=== Section Start ===

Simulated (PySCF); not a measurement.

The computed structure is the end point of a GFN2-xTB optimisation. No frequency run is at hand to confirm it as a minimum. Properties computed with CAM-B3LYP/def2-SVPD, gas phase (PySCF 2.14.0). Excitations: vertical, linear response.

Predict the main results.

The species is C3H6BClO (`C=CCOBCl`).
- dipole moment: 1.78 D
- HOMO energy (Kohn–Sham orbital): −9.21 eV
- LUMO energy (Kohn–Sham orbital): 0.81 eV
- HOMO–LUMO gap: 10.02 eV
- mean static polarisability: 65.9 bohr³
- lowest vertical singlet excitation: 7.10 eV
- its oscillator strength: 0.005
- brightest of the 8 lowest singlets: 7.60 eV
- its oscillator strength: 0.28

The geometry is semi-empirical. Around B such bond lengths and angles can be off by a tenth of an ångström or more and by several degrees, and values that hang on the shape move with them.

=== Section End ===

*Activity*: Repeat, word for word, the lines above between the line holding "- mean static polarisability: 65.9 bohr³" and the line holding "- its oscillator strength: 0.28", inclusive; omit everything else.

*Written solution*:
- mean static polarisability: 65.9 bohr³
- lowest vertical singlet excitation: 7.10 eV
- its oscillator strength: 0.005
- brightest of the 8 lowest singlets: 7.60 eV
- its oscillator strength: 0.28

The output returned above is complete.